DATA EXTRACT:
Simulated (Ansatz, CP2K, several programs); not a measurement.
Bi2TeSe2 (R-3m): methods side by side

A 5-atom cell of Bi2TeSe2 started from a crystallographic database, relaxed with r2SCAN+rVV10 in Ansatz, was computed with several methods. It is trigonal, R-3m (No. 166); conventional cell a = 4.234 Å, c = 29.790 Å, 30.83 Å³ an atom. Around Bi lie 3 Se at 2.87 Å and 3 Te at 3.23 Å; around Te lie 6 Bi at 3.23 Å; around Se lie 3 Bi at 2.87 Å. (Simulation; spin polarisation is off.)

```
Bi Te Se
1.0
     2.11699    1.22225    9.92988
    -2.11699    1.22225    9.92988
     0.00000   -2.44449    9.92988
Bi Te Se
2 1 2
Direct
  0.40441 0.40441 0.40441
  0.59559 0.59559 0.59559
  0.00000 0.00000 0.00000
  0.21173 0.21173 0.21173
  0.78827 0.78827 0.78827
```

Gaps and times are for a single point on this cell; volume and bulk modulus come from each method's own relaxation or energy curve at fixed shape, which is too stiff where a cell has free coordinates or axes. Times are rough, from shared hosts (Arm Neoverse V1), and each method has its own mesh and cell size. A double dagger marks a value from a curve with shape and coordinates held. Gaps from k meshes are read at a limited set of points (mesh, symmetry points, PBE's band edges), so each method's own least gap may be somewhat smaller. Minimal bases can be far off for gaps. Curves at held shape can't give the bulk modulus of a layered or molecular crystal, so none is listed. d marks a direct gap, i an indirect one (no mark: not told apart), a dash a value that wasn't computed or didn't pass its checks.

TASK ITEM: Write out exactly the lines from the start of the material through the line with "Bi2TeSe2 (R-3m): methods side by side". No other output is expected.

EXERCISE ANSWER:
Simulated (Ansatz, CP2K, several programs); not a measurement.
Bi2TeSe2 (R-3m): methods side by side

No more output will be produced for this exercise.